_WORK TASK:_ Word for word, copy every line of the data.

_GIVEN DATA:_

++++++++++++++++++++

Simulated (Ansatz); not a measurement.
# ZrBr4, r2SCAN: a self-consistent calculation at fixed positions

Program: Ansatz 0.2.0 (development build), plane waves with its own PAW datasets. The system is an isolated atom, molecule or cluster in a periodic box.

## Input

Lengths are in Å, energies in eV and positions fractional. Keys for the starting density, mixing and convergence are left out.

++++++++++++++++++++

_RESULT:_
Simulated (Ansatz); not a measurement.
# ZrBr4, r2SCAN: a self-consistent calculation at fixed positions

Program: Ansatz 0.2.0 (development build), plane waves with its own PAW datasets. The system is an isolated atom, molecule or cluster in a periodic box.

## Input

Lengths are in Å, energies in eV and positions fractional. Keys for the starting density, mixing and convergence are left out.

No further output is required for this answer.